*Information supplied*:
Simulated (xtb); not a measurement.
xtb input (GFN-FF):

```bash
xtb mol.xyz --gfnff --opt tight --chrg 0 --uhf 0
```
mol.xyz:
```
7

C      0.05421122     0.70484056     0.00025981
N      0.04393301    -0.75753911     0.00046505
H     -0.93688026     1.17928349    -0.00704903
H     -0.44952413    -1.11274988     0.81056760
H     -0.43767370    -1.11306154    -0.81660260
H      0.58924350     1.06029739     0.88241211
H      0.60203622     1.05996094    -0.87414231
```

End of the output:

*Task item*: Without altering a single word, reproduce the entries above.

*Answer section*:
Simulated (xtb); not a measurement.
xtb input (GFN-FF):

```bash
xtb mol.xyz --gfnff --opt tight --chrg 0 --uhf 0
```
mol.xyz:
```
7

C      0.05421122     0.70484056     0.00025981
N      0.04393301    -0.75753911     0.00046505
H     -0.93688026     1.17928349    -0.00704903
H     -0.44952413    -1.11274988     0.81056760
H     -0.43767370    -1.11306154    -0.81660260
H      0.58924350     1.06029739     0.88241211
H      0.60203622     1.05996094    -0.87414231
```

End of the output:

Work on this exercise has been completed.